### Supplied material

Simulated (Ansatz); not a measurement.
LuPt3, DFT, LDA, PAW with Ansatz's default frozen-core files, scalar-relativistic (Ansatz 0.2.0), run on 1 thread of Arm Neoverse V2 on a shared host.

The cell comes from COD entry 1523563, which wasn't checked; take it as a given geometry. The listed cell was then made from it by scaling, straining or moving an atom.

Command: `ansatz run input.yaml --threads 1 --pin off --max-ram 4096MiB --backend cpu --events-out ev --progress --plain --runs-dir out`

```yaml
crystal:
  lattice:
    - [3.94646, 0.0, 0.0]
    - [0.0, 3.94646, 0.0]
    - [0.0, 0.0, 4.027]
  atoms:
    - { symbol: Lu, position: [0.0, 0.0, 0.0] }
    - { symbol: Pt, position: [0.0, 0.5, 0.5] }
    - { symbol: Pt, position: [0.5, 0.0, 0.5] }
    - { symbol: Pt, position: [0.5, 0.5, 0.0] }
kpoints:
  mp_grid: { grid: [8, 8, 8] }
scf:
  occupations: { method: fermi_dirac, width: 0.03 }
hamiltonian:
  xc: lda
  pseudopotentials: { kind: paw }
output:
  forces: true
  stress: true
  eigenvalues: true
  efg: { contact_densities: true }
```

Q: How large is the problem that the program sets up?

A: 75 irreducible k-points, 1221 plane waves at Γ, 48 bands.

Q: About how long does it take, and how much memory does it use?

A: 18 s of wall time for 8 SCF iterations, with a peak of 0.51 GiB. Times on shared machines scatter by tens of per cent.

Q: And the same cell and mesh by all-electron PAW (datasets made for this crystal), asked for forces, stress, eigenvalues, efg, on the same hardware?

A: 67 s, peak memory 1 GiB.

######

*Brief*
Output each record above exactly, omitting nothing.

*Result*
Simulated (Ansatz); not a measurement.
LuPt3, DFT, LDA, PAW with Ansatz's default frozen-core files, scalar-relativistic (Ansatz 0.2.0), run on 1 thread of Arm Neoverse V2 on a shared host.

The cell comes from COD entry 1523563, which wasn't checked; take it as a given geometry. The listed cell was then made from it by scaling, straining or moving an atom.

Command: `ansatz run input.yaml --threads 1 --pin off --max-ram 4096MiB --backend cpu --events-out ev --progress --plain --runs-dir out`

```yaml
crystal:
  lattice:
    - [3.94646, 0.0, 0.0]
    - [0.0, 3.94646, 0.0]
    - [0.0, 0.0, 4.027]
  atoms:
    - { symbol: Lu, position: [0.0, 0.0, 0.0] }
    - { symbol: Pt, position: [0.0, 0.5, 0.5] }
    - { symbol: Pt, position: [0.5, 0.0, 0.5] }
    - { symbol: Pt, position: [0.5, 0.5, 0.0] }
kpoints:
  mp_grid: { grid: [8, 8, 8] }
scf:
  occupations: { method: fermi_dirac, width: 0.03 }
hamiltonian:
  xc: lda
  pseudopotentials: { kind: paw }
output:
  forces: true
  stress: true
  eigenvalues: true
  efg: { contact_densities: true }
```

Q: How large is the problem that the program sets up?

A: 75 irreducible k-points, 1221 plane waves at Γ, 48 bands.

Q: About how long does it take, and how much memory does it use?

A: 18 s of wall time for 8 SCF iterations, with a peak of 0.51 GiB. Times on shared machines scatter by tens of per cent.

Q: And the same cell and mesh by all-electron PAW (datasets made for this crystal), asked for forces, stress, eigenvalues, efg, on the same hardware?

A: 67 s, peak memory 1 GiB.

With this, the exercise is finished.